* **EXCERPTED DATA**:
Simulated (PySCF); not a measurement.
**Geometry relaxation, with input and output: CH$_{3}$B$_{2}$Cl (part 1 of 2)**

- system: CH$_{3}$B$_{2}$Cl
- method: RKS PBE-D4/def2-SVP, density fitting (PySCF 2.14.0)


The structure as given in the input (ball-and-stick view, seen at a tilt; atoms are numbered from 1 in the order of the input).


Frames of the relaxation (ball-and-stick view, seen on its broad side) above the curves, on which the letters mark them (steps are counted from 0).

* **WORK ITEM**:
Copy the records out again word for word.

* **ANSWER AREA**:
Simulated (PySCF); not a measurement.
**Geometry relaxation, with input and output: CH$_{3}$B$_{2}$Cl (part 1 of 2)**

- system: CH$_{3}$B$_{2}$Cl
- method: RKS PBE-D4/def2-SVP, density fitting (PySCF 2.14.0)


The structure as given in the input (ball-and-stick view, seen at a tilt; atoms are numbered from 1 in the order of the input).


Frames of the relaxation (ball-and-stick view, seen on its broad side) above the curves, on which the letters mark them (steps are counted from 0).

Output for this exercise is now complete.